STUDY MATERIAL:
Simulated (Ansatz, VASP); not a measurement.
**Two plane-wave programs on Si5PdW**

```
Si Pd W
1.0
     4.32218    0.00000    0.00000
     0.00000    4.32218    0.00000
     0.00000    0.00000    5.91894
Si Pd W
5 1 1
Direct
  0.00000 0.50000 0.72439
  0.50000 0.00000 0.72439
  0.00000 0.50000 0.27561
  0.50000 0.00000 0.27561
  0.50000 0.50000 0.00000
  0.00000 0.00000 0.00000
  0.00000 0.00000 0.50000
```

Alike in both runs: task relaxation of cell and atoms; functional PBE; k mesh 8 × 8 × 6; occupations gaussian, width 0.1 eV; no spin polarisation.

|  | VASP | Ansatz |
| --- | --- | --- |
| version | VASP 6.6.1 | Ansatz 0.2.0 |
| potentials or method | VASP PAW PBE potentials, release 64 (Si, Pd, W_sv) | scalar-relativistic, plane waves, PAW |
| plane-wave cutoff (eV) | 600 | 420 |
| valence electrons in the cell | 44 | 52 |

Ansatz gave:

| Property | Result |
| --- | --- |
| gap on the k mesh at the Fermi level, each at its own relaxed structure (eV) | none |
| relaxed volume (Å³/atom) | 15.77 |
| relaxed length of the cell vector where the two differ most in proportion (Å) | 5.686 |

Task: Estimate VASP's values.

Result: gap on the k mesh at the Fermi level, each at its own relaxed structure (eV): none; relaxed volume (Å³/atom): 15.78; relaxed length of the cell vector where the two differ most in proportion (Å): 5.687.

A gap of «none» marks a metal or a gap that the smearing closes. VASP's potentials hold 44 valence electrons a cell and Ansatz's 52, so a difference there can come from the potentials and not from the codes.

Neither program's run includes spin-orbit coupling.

EXERCISE: Lines after the one containing "from the codes." are not wanted; repeat exactly each line above from the first up to and including it.

TASK ANSWER:
Simulated (Ansatz, VASP); not a measurement.
**Two plane-wave programs on Si5PdW**

```
Si Pd W
1.0
     4.32218    0.00000    0.00000
     0.00000    4.32218    0.00000
     0.00000    0.00000    5.91894
Si Pd W
5 1 1
Direct
  0.00000 0.50000 0.72439
  0.50000 0.00000 0.72439
  0.00000 0.50000 0.27561
  0.50000 0.00000 0.27561
  0.50000 0.50000 0.00000
  0.00000 0.00000 0.00000
  0.00000 0.00000 0.50000
```

Alike in both runs: task relaxation of cell and atoms; functional PBE; k mesh 8 × 8 × 6; occupations gaussian, width 0.1 eV; no spin polarisation.

|  | VASP | Ansatz |
| --- | --- | --- |
| version | VASP 6.6.1 | Ansatz 0.2.0 |
| potentials or method | VASP PAW PBE potentials, release 64 (Si, Pd, W_sv) | scalar-relativistic, plane waves, PAW |
| plane-wave cutoff (eV) | 600 | 420 |
| valence electrons in the cell | 44 | 52 |

Ansatz gave:

| Property | Result |
| --- | --- |
| gap on the k mesh at the Fermi level, each at its own relaxed structure (eV) | none |
| relaxed volume (Å³/atom) | 15.77 |
| relaxed length of the cell vector where the two differ most in proportion (Å) | 5.686 |

Task: Estimate VASP's values.

Result: gap on the k mesh at the Fermi level, each at its own relaxed structure (eV): none; relaxed volume (Å³/atom): 15.78; relaxed length of the cell vector where the two differ most in proportion (Å): 5.687.

A gap of «none» marks a metal or a gap that the smearing closes. VASP's potentials hold 44 valence electrons a cell and Ansatz's 52, so a difference there can come from the potentials and not from the codes.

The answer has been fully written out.